--- EXCERPTED DATA Enclosed Below ---
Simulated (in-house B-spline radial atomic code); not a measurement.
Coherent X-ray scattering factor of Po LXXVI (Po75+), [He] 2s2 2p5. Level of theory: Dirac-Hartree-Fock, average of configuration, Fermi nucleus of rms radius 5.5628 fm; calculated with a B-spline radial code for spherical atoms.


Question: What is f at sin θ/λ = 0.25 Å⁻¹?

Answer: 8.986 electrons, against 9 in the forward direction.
--- End of Enclosed EXCERPTED DATA ---

BRIEF: Transcribe the records above from the line holding "Coherent X-ray scattering" down to the line holding "Question: What is f at sin θ/λ = 0.25 Å⁻¹?", inclusive, without adding anything.

EXERCISE ANSWER:
Coherent X-ray scattering factor of Po LXXVI (Po75+), [He] 2s2 2p5. Level of theory: Dirac-Hartree-Fock, average of configuration, Fermi nucleus of rms radius 5.5628 fm; calculated with a B-spline radial code for spherical atoms.


Question: What is f at sin θ/λ = 0.25 Å⁻¹?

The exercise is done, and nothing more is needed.